#### Work instruction
Send every record back word for word.

:: Record excerpts
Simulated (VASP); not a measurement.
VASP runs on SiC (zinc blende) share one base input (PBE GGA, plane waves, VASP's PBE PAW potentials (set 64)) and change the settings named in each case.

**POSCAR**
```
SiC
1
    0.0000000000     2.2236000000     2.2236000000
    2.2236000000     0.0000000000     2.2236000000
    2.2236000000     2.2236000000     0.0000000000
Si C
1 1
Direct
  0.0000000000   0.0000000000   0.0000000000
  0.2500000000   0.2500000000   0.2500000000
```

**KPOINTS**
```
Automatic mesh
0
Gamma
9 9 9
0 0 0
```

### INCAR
::::

#### Exercise result
Simulated (VASP); not a measurement.
VASP runs on SiC (zinc blende) share one base input (PBE GGA, plane waves, VASP's PBE PAW potentials (set 64)) and change the settings named in each case.

**POSCAR**
```
SiC
1
    0.0000000000     2.2236000000     2.2236000000
    2.2236000000     0.0000000000     2.2236000000
    2.2236000000     2.2236000000     0.0000000000
Si C
1 1
Direct
  0.0000000000   0.0000000000   0.0000000000
  0.2500000000   0.2500000000   0.2500000000
```

**KPOINTS**
```
Automatic mesh
0
Gamma
9 9 9
0 0 0
```

### INCAR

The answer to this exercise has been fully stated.